_WORK ORDER_
Once the line with "# Sr₂CuO₃: crystal structure" is found in the data, output it and each following line exactly, up to and including the line with "Around each Sr", and nothing before or after.

Segment Open
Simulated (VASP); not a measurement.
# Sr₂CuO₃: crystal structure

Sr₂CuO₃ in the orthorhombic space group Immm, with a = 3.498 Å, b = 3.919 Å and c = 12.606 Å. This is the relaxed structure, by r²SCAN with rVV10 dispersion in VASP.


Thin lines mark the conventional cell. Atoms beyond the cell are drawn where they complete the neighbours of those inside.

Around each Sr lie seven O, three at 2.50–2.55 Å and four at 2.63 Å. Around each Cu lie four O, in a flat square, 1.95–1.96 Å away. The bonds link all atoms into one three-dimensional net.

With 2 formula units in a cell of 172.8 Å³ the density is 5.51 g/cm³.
Segment Closed

_EXERCISE SOLUTION_
# Sr₂CuO₃: crystal structure

Sr₂CuO₃ in the orthorhombic space group Immm, with a = 3.498 Å, b = 3.919 Å and c = 12.606 Å. This is the relaxed structure, by r²SCAN with rVV10 dispersion in VASP.


Thin lines mark the conventional cell. Atoms beyond the cell are drawn where they complete the neighbours of those inside.

Around each Sr lie seven O, three at 2.50–2.55 Å and four at 2.63 Å. Around each Cu lie four O, in a flat square, 1.95–1.96 Å away. The bonds link all atoms into one three-dimensional net.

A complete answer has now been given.